# Action item
In the listing below, find the line containing "Wanted: ionisation potential" and the line containing "Bands and screening". Repeat exactly those two lines and every line between them, nothing more.

*** Opening of Information supplied ***

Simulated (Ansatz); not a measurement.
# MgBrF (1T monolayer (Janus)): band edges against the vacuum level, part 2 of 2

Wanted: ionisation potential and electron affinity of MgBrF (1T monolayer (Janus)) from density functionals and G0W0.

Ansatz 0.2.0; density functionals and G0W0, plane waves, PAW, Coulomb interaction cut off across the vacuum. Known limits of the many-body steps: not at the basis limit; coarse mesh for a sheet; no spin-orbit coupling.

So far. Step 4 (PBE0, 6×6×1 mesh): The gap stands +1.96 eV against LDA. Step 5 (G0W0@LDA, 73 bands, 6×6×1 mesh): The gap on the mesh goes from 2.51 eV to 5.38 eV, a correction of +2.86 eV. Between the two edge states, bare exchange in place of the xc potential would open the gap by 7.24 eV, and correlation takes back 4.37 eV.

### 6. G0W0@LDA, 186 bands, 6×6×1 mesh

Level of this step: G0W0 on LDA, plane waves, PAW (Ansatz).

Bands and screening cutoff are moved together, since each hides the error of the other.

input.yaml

*** Close of Information supplied ***

# Written response
Wanted: ionisation potential and electron affinity of MgBrF (1T monolayer (Janus)) from density functionals and G0W0.

Ansatz 0.2.0; density functionals and G0W0, plane waves, PAW, Coulomb interaction cut off across the vacuum. Known limits of the many-body steps: not at the basis limit; coarse mesh for a sheet; no spin-orbit coupling.

So far. Step 4 (PBE0, 6×6×1 mesh): The gap stands +1.96 eV against LDA. Step 5 (G0W0@LDA, 73 bands, 6×6×1 mesh): The gap on the mesh goes from 2.51 eV to 5.38 eV, a correction of +2.86 eV. Between the two edge states, bare exchange in place of the xc potential would open the gap by 7.24 eV, and correlation takes back 4.37 eV.

### 6. G0W0@LDA, 186 bands, 6×6×1 mesh

Level of this step: G0W0 on LDA, plane waves, PAW (Ansatz).

Bands and screening cutoff are moved together, since each hides the error of the other.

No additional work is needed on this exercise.